**Work order**
Extract the lines from the first line of the records below through the line containing "Theory: Ansatz, UKS PBE0-D4/def2-SVP.", inclusive, and reproduce them exactly as written.

**Data for analysis**
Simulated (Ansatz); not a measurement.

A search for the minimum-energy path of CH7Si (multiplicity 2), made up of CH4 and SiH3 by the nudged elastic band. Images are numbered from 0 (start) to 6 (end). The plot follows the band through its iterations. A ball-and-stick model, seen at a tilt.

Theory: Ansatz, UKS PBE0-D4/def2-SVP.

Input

**Written response**
Simulated (Ansatz); not a measurement.

A search for the minimum-energy path of CH7Si (multiplicity 2), made up of CH4 and SiH3 by the nudged elastic band. Images are numbered from 0 (start) to 6 (end). The plot follows the band through its iterations. A ball-and-stick model, seen at a tilt.

Theory: Ansatz, UKS PBE0-D4/def2-SVP.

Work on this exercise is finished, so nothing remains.